* [DATA EXTRACT]:
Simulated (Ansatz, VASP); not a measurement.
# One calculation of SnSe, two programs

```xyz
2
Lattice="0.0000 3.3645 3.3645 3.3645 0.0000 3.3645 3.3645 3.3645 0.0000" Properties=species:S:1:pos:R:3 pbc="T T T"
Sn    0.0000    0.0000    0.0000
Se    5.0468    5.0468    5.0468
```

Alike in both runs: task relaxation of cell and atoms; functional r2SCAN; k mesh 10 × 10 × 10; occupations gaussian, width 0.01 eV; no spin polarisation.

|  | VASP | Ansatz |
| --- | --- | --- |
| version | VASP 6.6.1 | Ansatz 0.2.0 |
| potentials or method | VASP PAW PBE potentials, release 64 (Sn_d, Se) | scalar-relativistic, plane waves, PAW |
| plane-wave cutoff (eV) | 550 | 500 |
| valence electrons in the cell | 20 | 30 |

* [ASSIGNMENT]: Only the lines above starting with the one with "waves, PAW |" and going through the one with "550 | 500 |" are to be copied, word for word and with both ends kept.

* [SOLUTION]:
| potentials or method | VASP PAW PBE potentials, release 64 (Sn_d, Se) | scalar-relativistic, plane waves, PAW |
| plane-wave cutoff (eV) | 550 | 500 |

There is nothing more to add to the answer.